──────

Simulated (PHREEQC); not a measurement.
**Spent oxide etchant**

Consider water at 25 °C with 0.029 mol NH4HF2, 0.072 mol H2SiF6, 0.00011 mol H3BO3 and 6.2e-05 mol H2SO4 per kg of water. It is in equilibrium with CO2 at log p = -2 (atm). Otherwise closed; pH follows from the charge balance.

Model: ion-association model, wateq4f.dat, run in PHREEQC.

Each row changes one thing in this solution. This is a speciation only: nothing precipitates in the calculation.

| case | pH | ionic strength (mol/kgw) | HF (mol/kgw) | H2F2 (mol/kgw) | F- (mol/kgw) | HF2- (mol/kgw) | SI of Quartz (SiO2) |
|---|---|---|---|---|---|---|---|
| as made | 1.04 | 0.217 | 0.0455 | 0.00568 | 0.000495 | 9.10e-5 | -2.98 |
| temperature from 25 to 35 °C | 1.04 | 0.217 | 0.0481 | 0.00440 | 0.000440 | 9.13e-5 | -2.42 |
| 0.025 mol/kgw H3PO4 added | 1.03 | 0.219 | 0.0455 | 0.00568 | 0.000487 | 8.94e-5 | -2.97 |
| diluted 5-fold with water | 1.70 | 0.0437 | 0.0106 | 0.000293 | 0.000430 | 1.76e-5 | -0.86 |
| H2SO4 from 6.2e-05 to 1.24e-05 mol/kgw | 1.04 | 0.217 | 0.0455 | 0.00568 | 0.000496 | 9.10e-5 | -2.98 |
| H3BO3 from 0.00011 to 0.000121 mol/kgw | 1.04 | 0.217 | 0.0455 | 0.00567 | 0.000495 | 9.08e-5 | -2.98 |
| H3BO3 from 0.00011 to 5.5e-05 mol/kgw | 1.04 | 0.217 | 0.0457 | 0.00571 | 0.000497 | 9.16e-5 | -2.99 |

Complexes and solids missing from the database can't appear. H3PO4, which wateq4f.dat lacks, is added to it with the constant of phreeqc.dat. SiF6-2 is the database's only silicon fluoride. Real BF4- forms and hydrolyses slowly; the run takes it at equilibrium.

──────

*WORK INSTRUCTION*
Taking the material above, extract exactly and only the lines from the line with "Model: ion-association model, wateq4f.dat, run" to the line with "0.000495 | 9.10e-5 | -2.98 |", inclusive of both.

*EXERCISE RESULT*
Model: ion-association model, wateq4f.dat, run in PHREEQC.

Each row changes one thing in this solution. This is a speciation only: nothing precipitates in the calculation.

| case | pH | ionic strength (mol/kgw) | HF (mol/kgw) | H2F2 (mol/kgw) | F- (mol/kgw) | HF2- (mol/kgw) | SI of Quartz (SiO2) |
|---|---|---|---|---|---|---|---|
| as made | 1.04 | 0.217 | 0.0455 | 0.00568 | 0.000495 | 9.10e-5 | -2.98 |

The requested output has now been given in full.